## Work request
Here is a listing; restate all of it exactly.

Start of Block
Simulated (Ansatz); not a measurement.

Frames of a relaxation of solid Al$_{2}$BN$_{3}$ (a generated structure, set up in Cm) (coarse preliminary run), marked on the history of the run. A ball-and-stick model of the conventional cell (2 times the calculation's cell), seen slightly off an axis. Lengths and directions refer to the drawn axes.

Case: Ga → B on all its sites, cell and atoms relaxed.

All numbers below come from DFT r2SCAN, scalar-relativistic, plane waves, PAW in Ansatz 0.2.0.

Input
End of Block

## Task result
Simulated (Ansatz); not a measurement.

Frames of a relaxation of solid Al$_{2}$BN$_{3}$ (a generated structure, set up in Cm) (coarse preliminary run), marked on the history of the run. A ball-and-stick model of the conventional cell (2 times the calculation's cell), seen slightly off an axis. Lengths and directions refer to the drawn axes.

Case: Ga → B on all its sites, cell and atoms relaxed.

All numbers below come from DFT r2SCAN, scalar-relativistic, plane waves, PAW in Ansatz 0.2.0.

Input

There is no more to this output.